- [WORK REQUEST]: The whole listing should be given back without any alteration.

- [ENTRIES SHOWN]:
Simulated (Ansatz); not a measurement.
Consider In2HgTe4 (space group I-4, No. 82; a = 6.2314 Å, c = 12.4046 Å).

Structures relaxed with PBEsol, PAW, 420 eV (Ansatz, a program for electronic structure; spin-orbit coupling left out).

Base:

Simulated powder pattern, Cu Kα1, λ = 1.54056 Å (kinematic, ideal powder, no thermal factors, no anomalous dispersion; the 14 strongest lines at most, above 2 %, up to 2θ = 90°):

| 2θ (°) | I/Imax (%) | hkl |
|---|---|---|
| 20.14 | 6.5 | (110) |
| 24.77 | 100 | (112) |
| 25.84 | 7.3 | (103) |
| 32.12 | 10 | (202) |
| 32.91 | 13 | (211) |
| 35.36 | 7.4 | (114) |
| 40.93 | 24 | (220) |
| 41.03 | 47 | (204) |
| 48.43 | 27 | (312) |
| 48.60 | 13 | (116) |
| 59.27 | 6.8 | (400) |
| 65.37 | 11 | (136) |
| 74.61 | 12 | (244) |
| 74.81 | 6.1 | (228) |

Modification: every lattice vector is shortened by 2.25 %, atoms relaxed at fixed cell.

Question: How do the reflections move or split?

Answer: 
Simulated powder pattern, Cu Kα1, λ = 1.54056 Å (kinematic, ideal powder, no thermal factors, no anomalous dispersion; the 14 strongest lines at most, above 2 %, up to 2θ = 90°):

- [TASK OUTPUT]:
Simulated (Ansatz); not a measurement.
Consider In2HgTe4 (space group I-4, No. 82; a = 6.2314 Å, c = 12.4046 Å).

Structures relaxed with PBEsol, PAW, 420 eV (Ansatz, a program for electronic structure; spin-orbit coupling left out).

Base:

Simulated powder pattern, Cu Kα1, λ = 1.54056 Å (kinematic, ideal powder, no thermal factors, no anomalous dispersion; the 14 strongest lines at most, above 2 %, up to 2θ = 90°):

| 2θ (°) | I/Imax (%) | hkl |
|---|---|---|
| 20.14 | 6.5 | (110) |
| 24.77 | 100 | (112) |
| 25.84 | 7.3 | (103) |
| 32.12 | 10 | (202) |
| 32.91 | 13 | (211) |
| 35.36 | 7.4 | (114) |
| 40.93 | 24 | (220) |
| 41.03 | 47 | (204) |
| 48.43 | 27 | (312) |
| 48.60 | 13 | (116) |
| 59.27 | 6.8 | (400) |
| 65.37 | 11 | (136) |
| 74.61 | 12 | (244) |
| 74.81 | 6.1 | (228) |

Modification: every lattice vector is shortened by 2.25 %, atoms relaxed at fixed cell.

Question: How do the reflections move or split?

Answer: 
Simulated powder pattern, Cu Kα1, λ = 1.54056 Å (kinematic, ideal powder, no thermal factors, no anomalous dispersion; the 14 strongest lines at most, above 2 %, up to 2θ = 90°):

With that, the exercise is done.